### RECORDED DATA
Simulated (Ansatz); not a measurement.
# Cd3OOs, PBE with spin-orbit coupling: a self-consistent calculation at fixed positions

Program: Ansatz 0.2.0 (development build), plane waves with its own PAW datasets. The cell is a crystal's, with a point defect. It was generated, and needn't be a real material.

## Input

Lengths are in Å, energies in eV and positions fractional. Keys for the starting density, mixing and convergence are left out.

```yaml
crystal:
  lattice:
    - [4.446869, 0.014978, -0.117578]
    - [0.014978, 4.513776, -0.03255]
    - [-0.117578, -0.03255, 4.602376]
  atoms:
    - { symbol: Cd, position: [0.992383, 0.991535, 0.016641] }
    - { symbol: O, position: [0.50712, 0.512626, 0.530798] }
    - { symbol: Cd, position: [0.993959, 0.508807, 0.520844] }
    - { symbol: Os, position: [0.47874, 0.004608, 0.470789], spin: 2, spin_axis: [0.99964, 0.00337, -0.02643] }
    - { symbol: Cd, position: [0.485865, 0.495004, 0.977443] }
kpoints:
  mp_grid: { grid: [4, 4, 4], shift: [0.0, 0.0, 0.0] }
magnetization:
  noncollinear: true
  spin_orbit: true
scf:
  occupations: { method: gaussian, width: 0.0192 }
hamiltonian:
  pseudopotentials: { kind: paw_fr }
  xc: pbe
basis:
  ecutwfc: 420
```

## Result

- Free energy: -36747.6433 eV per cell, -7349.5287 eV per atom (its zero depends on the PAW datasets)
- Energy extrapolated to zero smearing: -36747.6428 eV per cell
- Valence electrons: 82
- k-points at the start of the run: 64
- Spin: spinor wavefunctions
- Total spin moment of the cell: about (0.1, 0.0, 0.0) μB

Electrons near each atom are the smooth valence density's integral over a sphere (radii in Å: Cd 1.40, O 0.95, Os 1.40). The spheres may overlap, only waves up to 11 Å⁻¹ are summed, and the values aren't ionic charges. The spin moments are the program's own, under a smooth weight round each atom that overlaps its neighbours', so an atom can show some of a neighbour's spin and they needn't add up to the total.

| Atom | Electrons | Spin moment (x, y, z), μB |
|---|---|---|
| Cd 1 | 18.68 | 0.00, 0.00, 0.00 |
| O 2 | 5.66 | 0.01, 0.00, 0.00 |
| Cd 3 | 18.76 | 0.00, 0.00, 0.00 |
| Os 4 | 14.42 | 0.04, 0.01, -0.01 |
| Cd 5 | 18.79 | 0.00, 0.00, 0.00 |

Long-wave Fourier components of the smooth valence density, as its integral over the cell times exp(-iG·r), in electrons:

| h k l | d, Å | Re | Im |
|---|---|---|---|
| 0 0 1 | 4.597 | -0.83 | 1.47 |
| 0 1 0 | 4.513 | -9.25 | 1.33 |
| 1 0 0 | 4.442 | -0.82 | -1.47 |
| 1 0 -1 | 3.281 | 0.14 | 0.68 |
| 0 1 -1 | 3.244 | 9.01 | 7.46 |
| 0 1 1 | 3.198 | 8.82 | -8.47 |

### WORK REQUEST
Would you copy out exactly the lines above that start at the one containing "- k-points at the start of the run: 64" and end at the one containing "9.01 | 7.46 |", inclusive?

### TASK RESULT
- k-points at the start of the run: 64
- Spin: spinor wavefunctions
- Total spin moment of the cell: about (0.1, 0.0, 0.0) μB

Electrons near each atom are the smooth valence density's integral over a sphere (radii in Å: Cd 1.40, O 0.95, Os 1.40). The spheres may overlap, only waves up to 11 Å⁻¹ are summed, and the values aren't ionic charges. The spin moments are the program's own, under a smooth weight round each atom that overlaps its neighbours', so an atom can show some of a neighbour's spin and they needn't add up to the total.

| Atom | Electrons | Spin moment (x, y, z), μB |
|---|---|---|
| Cd 1 | 18.68 | 0.00, 0.00, 0.00 |
| O 2 | 5.66 | 0.01, 0.00, 0.00 |
| Cd 3 | 18.76 | 0.00, 0.00, 0.00 |
| Os 4 | 14.42 | 0.04, 0.01, -0.01 |
| Cd 5 | 18.79 | 0.00, 0.00, 0.00 |

Long-wave Fourier components of the smooth valence density, as its integral over the cell times exp(-iG·r), in electrons:

| h k l | d, Å | Re | Im |
|---|---|---|---|
| 0 0 1 | 4.597 | -0.83 | 1.47 |
| 0 1 0 | 4.513 | -9.25 | 1.33 |
| 1 0 0 | 4.442 | -0.82 | -1.47 |
| 1 0 -1 | 3.281 | 0.14 | 0.68 |
| 0 1 -1 | 3.244 | 9.01 | 7.46 |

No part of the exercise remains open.